Top of EXTRACTED INFORMATION

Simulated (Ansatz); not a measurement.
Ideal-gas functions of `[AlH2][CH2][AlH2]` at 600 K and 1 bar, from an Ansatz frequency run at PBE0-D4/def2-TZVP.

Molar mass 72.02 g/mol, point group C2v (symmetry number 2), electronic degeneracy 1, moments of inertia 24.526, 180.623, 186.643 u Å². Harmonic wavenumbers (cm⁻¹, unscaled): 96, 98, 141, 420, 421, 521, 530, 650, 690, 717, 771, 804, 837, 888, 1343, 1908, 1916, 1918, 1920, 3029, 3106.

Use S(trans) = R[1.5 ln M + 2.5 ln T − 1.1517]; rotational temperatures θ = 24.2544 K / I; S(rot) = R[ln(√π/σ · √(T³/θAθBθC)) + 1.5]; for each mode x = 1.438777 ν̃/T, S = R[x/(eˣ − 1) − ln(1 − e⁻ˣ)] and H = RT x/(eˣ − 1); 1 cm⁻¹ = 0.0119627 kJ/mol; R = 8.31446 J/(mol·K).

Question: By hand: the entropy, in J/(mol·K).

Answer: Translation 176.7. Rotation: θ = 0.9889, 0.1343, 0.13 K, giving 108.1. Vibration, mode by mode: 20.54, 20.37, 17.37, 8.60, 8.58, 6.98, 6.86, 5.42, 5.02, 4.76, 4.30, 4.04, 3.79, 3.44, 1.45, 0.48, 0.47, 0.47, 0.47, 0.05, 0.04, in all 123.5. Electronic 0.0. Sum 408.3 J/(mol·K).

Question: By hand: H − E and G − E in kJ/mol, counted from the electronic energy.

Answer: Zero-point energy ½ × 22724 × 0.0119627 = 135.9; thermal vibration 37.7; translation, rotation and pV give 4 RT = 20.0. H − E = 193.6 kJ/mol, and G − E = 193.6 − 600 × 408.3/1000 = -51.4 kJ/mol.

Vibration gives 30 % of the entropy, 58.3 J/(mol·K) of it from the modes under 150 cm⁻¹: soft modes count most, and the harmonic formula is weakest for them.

Bottom of EXTRACTED INFORMATION

▸ **ACTION ITEM**: Give again, exactly as written, every line from the first one above through the line that has "Answer: Zero-point energy" in it.

▸ **YOUR SOLUTION**:
Simulated (Ansatz); not a measurement.
Ideal-gas functions of `[AlH2][CH2][AlH2]` at 600 K and 1 bar, from an Ansatz frequency run at PBE0-D4/def2-TZVP.

Molar mass 72.02 g/mol, point group C2v (symmetry number 2), electronic degeneracy 1, moments of inertia 24.526, 180.623, 186.643 u Å². Harmonic wavenumbers (cm⁻¹, unscaled): 96, 98, 141, 420, 421, 521, 530, 650, 690, 717, 771, 804, 837, 888, 1343, 1908, 1916, 1918, 1920, 3029, 3106.

Use S(trans) = R[1.5 ln M + 2.5 ln T − 1.1517]; rotational temperatures θ = 24.2544 K / I; S(rot) = R[ln(√π/σ · √(T³/θAθBθC)) + 1.5]; for each mode x = 1.438777 ν̃/T, S = R[x/(eˣ − 1) − ln(1 − e⁻ˣ)] and H = RT x/(eˣ − 1); 1 cm⁻¹ = 0.0119627 kJ/mol; R = 8.31446 J/(mol·K).

Question: By hand: the entropy, in J/(mol·K).

Answer: Translation 176.7. Rotation: θ = 0.9889, 0.1343, 0.13 K, giving 108.1. Vibration, mode by mode: 20.54, 20.37, 17.37, 8.60, 8.58, 6.98, 6.86, 5.42, 5.02, 4.76, 4.30, 4.04, 3.79, 3.44, 1.45, 0.48, 0.47, 0.47, 0.47, 0.05, 0.04, in all 123.5. Electronic 0.0. Sum 408.3 J/(mol·K).

Question: By hand: H − E and G − E in kJ/mol, counted from the electronic energy.

Answer: Zero-point energy ½ × 22724 × 0.0119627 = 135.9; thermal vibration 37.7; translation, rotation and pV give 4 RT = 20.0. H − E = 193.6 kJ/mol, and G − E = 193.6 − 600 × 408.3/1000 = -51.4 kJ/mol.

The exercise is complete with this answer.